§ **REQUIREMENT**:
The line containing "These are results" marks the end, so write out exactly every line from the top of the entries below through that one.

━━━━

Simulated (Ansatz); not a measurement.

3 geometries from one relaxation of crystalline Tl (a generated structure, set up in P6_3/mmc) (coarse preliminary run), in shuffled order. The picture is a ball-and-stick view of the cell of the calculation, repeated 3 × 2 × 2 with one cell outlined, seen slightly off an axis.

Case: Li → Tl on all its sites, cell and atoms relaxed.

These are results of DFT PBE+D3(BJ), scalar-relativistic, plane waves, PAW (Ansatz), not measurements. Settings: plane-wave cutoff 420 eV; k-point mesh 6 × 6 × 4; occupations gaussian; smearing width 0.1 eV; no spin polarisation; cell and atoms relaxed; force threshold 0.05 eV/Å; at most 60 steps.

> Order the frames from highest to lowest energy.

━━━━

§ **REPLY**:
Simulated (Ansatz); not a measurement.

3 geometries from one relaxation of crystalline Tl (a generated structure, set up in P6_3/mmc) (coarse preliminary run), in shuffled order. The picture is a ball-and-stick view of the cell of the calculation, repeated 3 × 2 × 2 with one cell outlined, seen slightly off an axis.

Case: Li → Tl on all its sites, cell and atoms relaxed.

These are results of DFT PBE+D3(BJ), scalar-relativistic, plane waves, PAW (Ansatz), not measurements. Settings: plane-wave cutoff 420 eV; k-point mesh 6 × 6 × 4; occupations gaussian; smearing width 0.1 eV; no spin polarisation; cell and atoms relaxed; force threshold 0.05 eV/Å; at most 60 steps.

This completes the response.